## Supplied entries
>>>

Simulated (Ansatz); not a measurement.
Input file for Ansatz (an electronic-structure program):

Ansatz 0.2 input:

<<<

## Work request
Reproduce the material above, keeping every line intact.

## Exercise output
Simulated (Ansatz); not a measurement.
Input file for Ansatz (an electronic-structure program):

Ansatz 0.2 input:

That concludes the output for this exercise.